» **Work instruction**
Exactly reproduce the lines from the top of the entries below through the line containing "110 | 0.11068 |", with both ends included.

» **Material provided**
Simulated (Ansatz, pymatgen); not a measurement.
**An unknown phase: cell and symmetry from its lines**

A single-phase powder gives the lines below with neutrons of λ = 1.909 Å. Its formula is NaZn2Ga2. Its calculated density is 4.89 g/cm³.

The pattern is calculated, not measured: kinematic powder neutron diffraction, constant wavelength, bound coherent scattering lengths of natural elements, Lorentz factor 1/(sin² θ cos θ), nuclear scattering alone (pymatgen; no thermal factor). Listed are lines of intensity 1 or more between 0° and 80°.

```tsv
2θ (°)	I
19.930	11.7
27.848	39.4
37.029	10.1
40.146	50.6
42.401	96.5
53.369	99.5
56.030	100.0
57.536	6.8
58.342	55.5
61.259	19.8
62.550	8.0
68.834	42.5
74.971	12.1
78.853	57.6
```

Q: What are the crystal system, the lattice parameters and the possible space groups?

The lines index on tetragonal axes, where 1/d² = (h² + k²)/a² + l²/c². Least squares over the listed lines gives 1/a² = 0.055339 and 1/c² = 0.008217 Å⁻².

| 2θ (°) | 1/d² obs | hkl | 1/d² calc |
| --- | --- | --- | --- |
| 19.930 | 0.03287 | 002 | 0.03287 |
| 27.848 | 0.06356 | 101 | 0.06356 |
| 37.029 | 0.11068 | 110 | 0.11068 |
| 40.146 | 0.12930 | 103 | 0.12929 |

» **Answer space**
Simulated (Ansatz, pymatgen); not a measurement.
**An unknown phase: cell and symmetry from its lines**

A single-phase powder gives the lines below with neutrons of λ = 1.909 Å. Its formula is NaZn2Ga2. Its calculated density is 4.89 g/cm³.

The pattern is calculated, not measured: kinematic powder neutron diffraction, constant wavelength, bound coherent scattering lengths of natural elements, Lorentz factor 1/(sin² θ cos θ), nuclear scattering alone (pymatgen; no thermal factor). Listed are lines of intensity 1 or more between 0° and 80°.

```tsv
2θ (°)	I
19.930	11.7
27.848	39.4
37.029	10.1
40.146	50.6
42.401	96.5
53.369	99.5
56.030	100.0
57.536	6.8
58.342	55.5
61.259	19.8
62.550	8.0
68.834	42.5
74.971	12.1
78.853	57.6
```

Q: What are the crystal system, the lattice parameters and the possible space groups?

The lines index on tetragonal axes, where 1/d² = (h² + k²)/a² + l²/c². Least squares over the listed lines gives 1/a² = 0.055339 and 1/c² = 0.008217 Å⁻².

| 2θ (°) | 1/d² obs | hkl | 1/d² calc |
| --- | --- | --- | --- |
| 19.930 | 0.03287 | 002 | 0.03287 |
| 27.848 | 0.06356 | 101 | 0.06356 |
| 37.029 | 0.11068 | 110 | 0.11068 |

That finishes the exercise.